REQUIRED ACTION:
Below this line is a set of entries; quote exactly the lines from the line that contains "-0.14 | 342.90 |" to the line that contains "-0.10 | 341.03 |", both lines included.

-- Opening Marker --

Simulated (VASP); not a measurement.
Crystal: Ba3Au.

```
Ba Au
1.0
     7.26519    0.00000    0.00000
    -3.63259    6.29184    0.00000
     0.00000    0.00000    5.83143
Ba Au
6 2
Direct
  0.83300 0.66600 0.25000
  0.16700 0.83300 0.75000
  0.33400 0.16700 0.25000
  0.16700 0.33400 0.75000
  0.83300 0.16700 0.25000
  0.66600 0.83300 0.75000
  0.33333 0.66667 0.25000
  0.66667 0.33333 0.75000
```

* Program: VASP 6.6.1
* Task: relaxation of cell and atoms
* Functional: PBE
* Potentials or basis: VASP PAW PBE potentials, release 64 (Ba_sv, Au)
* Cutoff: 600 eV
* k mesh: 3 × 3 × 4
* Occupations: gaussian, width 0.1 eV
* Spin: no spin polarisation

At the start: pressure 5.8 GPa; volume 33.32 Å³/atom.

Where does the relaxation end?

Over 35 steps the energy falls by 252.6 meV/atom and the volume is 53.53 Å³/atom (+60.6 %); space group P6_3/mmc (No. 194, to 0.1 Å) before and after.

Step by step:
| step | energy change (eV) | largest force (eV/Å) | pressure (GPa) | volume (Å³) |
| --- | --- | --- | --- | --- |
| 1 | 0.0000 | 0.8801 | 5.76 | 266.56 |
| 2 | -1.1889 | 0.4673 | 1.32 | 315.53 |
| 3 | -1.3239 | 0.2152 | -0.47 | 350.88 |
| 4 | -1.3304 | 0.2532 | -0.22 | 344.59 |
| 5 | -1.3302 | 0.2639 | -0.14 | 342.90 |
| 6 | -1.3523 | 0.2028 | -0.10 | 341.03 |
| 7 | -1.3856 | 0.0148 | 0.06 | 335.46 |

-- Closing Marker --

EXERCISE ANSWER:
| 5 | -1.3302 | 0.2639 | -0.14 | 342.90 |
| 6 | -1.3523 | 0.2028 | -0.10 | 341.03 |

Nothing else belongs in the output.